**Assigned task:**
The records that follow are to be given again exactly.

┌─ Supplied information

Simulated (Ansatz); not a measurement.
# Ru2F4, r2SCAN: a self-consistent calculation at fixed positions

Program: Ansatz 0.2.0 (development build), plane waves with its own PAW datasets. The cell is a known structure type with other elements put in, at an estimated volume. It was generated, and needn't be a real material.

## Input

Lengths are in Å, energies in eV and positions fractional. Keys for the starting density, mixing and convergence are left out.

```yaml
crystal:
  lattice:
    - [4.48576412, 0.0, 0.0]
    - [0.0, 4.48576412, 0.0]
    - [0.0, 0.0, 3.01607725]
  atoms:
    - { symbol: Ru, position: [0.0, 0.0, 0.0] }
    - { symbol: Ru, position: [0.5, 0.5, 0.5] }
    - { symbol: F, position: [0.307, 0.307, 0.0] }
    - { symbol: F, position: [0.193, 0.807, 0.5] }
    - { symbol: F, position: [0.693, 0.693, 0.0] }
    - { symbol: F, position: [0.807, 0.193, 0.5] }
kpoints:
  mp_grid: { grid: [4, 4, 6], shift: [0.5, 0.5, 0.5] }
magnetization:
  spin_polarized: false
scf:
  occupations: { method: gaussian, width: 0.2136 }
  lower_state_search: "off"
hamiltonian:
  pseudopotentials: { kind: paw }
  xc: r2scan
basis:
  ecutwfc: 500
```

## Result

└─

**Result:**
Simulated (Ansatz); not a measurement.
# Ru2F4, r2SCAN: a self-consistent calculation at fixed positions

Program: Ansatz 0.2.0 (development build), plane waves with its own PAW datasets. The cell is a known structure type with other elements put in, at an estimated volume. It was generated, and needn't be a real material.

## Input

Lengths are in Å, energies in eV and positions fractional. Keys for the starting density, mixing and convergence are left out.

```yaml
crystal:
  lattice:
    - [4.48576412, 0.0, 0.0]
    - [0.0, 4.48576412, 0.0]
    - [0.0, 0.0, 3.01607725]
  atoms:
    - { symbol: Ru, position: [0.0, 0.0, 0.0] }
    - { symbol: Ru, position: [0.5, 0.5, 0.5] }
    - { symbol: F, position: [0.307, 0.307, 0.0] }
    - { symbol: F, position: [0.193, 0.807, 0.5] }
    - { symbol: F, position: [0.693, 0.693, 0.0] }
    - { symbol: F, position: [0.807, 0.193, 0.5] }
kpoints:
  mp_grid: { grid: [4, 4, 6], shift: [0.5, 0.5, 0.5] }
magnetization:
  spin_polarized: false
scf:
  occupations: { method: gaussian, width: 0.2136 }
  lower_state_search: "off"
hamiltonian:
  pseudopotentials: { kind: paw }
  xc: r2scan
basis:
  ecutwfc: 500
```

## Result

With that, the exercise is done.